▶ [BRIEF]: When the line containing "Potentials or basis: VASP" appears in the data below, begin copying there and stop only after the line containing "(2) What does".

▶ [MATERIAL SHOWN]:
★ ★ ★

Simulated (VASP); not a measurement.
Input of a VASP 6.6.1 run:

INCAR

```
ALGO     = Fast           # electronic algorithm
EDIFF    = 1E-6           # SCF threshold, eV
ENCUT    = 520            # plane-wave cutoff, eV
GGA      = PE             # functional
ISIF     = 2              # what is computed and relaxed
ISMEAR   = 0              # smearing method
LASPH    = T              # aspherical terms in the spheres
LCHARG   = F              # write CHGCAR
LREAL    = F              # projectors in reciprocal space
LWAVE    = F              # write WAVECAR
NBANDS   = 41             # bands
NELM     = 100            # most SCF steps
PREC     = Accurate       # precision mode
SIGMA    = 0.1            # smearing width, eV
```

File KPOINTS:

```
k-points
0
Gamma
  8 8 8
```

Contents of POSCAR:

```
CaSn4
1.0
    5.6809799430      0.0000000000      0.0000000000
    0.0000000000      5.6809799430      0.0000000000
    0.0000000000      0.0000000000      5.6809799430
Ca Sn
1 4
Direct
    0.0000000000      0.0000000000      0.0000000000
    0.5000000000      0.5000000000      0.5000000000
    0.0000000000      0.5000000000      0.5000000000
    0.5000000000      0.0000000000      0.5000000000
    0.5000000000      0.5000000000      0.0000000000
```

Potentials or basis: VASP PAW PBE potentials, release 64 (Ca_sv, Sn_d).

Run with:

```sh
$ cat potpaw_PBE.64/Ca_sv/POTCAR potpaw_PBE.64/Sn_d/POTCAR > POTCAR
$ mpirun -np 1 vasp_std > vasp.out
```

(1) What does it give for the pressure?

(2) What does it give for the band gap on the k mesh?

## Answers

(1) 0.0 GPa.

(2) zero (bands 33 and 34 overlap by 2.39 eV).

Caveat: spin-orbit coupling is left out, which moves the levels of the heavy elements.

★ ★ ★

▶ [RESPONSE BOX]:
Potentials or basis: VASP PAW PBE potentials, release 64 (Ca_sv, Sn_d).

Run with:

```sh
$ cat potpaw_PBE.64/Ca_sv/POTCAR potpaw_PBE.64/Sn_d/POTCAR > POTCAR
$ mpirun -np 1 vasp_std > vasp.out
```

(1) What does it give for the pressure?

(2) What does it give for the band gap on the k mesh?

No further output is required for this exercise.